WORK TASK: Reproduce the records below exactly, but only between the lines holding "Electronic character: metallic (no gap)." and "The workflow started", inclusive.

##### SOURCE DATA #####

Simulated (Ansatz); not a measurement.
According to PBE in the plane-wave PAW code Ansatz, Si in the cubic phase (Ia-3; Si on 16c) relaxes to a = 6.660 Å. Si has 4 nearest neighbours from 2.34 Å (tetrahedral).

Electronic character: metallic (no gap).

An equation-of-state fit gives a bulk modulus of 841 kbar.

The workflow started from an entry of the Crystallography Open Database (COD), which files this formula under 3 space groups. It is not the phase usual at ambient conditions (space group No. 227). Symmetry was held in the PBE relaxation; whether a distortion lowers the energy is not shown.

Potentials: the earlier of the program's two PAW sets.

#####

EXERCISE RESPONSE:
Electronic character: metallic (no gap).

An equation-of-state fit gives a bulk modulus of 841 kbar.

The workflow started from an entry of the Crystallography Open Database (COD), which files this formula under 3 space groups. It is not the phase usual at ambient conditions (space group No. 227). Symmetry was held in the PBE relaxation; whether a distortion lowers the energy is not shown.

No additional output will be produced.